_WORK ITEM_
Transcribe the material from its first line onward, ending with the line that contains "the missing frequency." and adding nothing beyond it.

_DATA TO EXAMINE_
- - - - -

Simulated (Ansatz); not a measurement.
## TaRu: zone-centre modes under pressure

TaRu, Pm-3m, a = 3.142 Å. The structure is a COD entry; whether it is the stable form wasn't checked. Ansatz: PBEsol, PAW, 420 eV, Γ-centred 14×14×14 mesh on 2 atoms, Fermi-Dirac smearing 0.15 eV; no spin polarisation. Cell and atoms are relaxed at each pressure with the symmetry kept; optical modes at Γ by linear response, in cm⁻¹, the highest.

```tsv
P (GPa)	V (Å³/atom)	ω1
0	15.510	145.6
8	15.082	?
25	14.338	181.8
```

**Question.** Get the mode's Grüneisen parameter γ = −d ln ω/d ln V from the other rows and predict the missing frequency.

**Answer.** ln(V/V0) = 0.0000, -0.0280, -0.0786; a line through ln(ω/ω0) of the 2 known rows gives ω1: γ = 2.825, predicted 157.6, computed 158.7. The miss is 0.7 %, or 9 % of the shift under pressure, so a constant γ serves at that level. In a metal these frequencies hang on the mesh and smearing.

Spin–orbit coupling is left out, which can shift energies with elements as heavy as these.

- - - - -

_YOUR SOLUTION_
Simulated (Ansatz); not a measurement.
## TaRu: zone-centre modes under pressure

TaRu, Pm-3m, a = 3.142 Å. The structure is a COD entry; whether it is the stable form wasn't checked. Ansatz: PBEsol, PAW, 420 eV, Γ-centred 14×14×14 mesh on 2 atoms, Fermi-Dirac smearing 0.15 eV; no spin polarisation. Cell and atoms are relaxed at each pressure with the symmetry kept; optical modes at Γ by linear response, in cm⁻¹, the highest.

```tsv
P (GPa)	V (Å³/atom)	ω1
0	15.510	145.6
8	15.082	?
25	14.338	181.8
```

**Question.** Get the mode's Grüneisen parameter γ = −d ln ω/d ln V from the other rows and predict the missing frequency.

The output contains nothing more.